*Work item:* Each of the entries beneath this task should be written out exactly.

*Data shown:*
* * * *

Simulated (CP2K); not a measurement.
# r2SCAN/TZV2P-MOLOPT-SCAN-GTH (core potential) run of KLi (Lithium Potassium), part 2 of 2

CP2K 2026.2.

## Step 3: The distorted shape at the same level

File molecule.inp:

* * * *

*Response:*
Simulated (CP2K); not a measurement.
# r2SCAN/TZV2P-MOLOPT-SCAN-GTH (core potential) run of KLi (Lithium Potassium), part 2 of 2

CP2K 2026.2.

## Step 3: The distorted shape at the same level

File molecule.inp:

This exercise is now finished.